:::

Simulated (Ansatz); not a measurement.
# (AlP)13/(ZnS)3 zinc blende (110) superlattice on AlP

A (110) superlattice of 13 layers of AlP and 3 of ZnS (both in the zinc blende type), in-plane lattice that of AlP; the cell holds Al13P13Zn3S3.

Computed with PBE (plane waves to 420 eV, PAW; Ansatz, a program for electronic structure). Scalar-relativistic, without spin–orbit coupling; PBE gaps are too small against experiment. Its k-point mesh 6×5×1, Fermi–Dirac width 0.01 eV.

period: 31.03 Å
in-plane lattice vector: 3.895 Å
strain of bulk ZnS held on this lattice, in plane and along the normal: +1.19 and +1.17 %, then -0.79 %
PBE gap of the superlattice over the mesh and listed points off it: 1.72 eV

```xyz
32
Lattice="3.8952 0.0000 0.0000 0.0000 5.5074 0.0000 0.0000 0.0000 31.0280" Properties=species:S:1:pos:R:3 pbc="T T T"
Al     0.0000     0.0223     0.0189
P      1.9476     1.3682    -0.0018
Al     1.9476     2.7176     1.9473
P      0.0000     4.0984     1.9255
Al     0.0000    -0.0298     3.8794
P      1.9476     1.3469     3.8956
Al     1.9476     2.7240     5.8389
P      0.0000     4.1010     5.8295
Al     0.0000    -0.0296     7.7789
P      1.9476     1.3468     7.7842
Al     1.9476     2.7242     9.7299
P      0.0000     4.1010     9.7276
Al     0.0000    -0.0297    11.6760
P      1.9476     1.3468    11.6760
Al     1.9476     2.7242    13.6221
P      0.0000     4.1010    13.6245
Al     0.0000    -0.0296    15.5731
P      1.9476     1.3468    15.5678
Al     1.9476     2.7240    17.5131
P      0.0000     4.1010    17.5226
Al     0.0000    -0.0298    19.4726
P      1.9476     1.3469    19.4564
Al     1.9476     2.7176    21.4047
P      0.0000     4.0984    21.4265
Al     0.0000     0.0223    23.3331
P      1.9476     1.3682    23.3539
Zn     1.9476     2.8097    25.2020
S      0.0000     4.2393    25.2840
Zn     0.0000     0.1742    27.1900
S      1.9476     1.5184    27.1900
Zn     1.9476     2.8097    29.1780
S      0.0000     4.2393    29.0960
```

:::

Assignment: Within the listing above, the range opens at the line with "Computed with PBE" and closes at the line with "strain of bulk". Reproduce exactly the lines of that range, including both ends.

Solution:
Computed with PBE (plane waves to 420 eV, PAW; Ansatz, a program for electronic structure). Scalar-relativistic, without spin–orbit coupling; PBE gaps are too small against experiment. Its k-point mesh 6×5×1, Fermi–Dirac width 0.01 eV.

period: 31.03 Å
in-plane lattice vector: 3.895 Å
strain of bulk ZnS held on this lattice, in plane and along the normal: +1.19 and +1.17 %, then -0.79 %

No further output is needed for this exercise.